Extracted information:
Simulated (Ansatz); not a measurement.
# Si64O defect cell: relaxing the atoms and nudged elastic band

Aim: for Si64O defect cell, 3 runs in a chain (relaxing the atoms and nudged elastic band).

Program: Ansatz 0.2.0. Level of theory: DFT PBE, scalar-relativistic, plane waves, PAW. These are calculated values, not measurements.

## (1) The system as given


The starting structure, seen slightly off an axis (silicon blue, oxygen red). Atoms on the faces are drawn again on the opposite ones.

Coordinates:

Action item: In the listing above, locate the line containing "# Si64O defect" and the line containing "The starting structure, seen". Extract those two lines and every line between them, exactly as written, and only those.

Task solution:
# Si64O defect cell: relaxing the atoms and nudged elastic band

Aim: for Si64O defect cell, 3 runs in a chain (relaxing the atoms and nudged elastic band).

Program: Ansatz 0.2.0. Level of theory: DFT PBE, scalar-relativistic, plane waves, PAW. These are calculated values, not measurements.

## (1) The system as given


The starting structure, seen slightly off an axis (silicon blue, oxygen red). Atoms on the faces are drawn again on the opposite ones.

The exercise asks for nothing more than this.